• [Assigned task] Quote the data below in full, please, without altering anything.

(Dataset excerpts begins)

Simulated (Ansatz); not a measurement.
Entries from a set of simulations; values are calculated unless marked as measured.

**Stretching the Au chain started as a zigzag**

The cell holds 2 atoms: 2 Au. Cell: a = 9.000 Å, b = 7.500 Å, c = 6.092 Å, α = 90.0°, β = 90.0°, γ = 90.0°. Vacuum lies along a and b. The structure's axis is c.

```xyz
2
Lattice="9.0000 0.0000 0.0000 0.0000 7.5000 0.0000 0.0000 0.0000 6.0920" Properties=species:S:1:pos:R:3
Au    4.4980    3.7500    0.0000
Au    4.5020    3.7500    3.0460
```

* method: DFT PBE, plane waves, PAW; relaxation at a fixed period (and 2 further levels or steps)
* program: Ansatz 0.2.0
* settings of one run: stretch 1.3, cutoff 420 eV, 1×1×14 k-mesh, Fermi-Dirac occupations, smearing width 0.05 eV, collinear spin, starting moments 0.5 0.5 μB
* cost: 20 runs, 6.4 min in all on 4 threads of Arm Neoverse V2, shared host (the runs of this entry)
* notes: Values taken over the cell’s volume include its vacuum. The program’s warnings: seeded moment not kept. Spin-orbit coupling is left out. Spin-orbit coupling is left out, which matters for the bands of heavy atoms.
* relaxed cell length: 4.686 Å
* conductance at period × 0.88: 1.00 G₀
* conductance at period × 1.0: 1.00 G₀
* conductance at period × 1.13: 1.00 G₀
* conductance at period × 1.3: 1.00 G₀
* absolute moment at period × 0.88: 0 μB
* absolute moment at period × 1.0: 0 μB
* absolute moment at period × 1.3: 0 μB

(Dataset excerpts ends)

• [Reply]
Simulated (Ansatz); not a measurement.
Entries from a set of simulations; values are calculated unless marked as measured.

**Stretching the Au chain started as a zigzag**

The cell holds 2 atoms: 2 Au. Cell: a = 9.000 Å, b = 7.500 Å, c = 6.092 Å, α = 90.0°, β = 90.0°, γ = 90.0°. Vacuum lies along a and b. The structure's axis is c.

```xyz
2
Lattice="9.0000 0.0000 0.0000 0.0000 7.5000 0.0000 0.0000 0.0000 6.0920" Properties=species:S:1:pos:R:3
Au    4.4980    3.7500    0.0000
Au    4.5020    3.7500    3.0460
```

* method: DFT PBE, plane waves, PAW; relaxation at a fixed period (and 2 further levels or steps)
* program: Ansatz 0.2.0
* settings of one run: stretch 1.3, cutoff 420 eV, 1×1×14 k-mesh, Fermi-Dirac occupations, smearing width 0.05 eV, collinear spin, starting moments 0.5 0.5 μB
* cost: 20 runs, 6.4 min in all on 4 threads of Arm Neoverse V2, shared host (the runs of this entry)
* notes: Values taken over the cell’s volume include its vacuum. The program’s warnings: seeded moment not kept. Spin-orbit coupling is left out. Spin-orbit coupling is left out, which matters for the bands of heavy atoms.
* relaxed cell length: 4.686 Å
* conductance at period × 0.88: 1.00 G₀
* conductance at period × 1.0: 1.00 G₀
* conductance at period × 1.13: 1.00 G₀
* conductance at period × 1.3: 1.00 G₀
* absolute moment at period × 0.88: 0 μB
* absolute moment at period × 1.0: 0 μB
* absolute moment at period × 1.3: 0 μB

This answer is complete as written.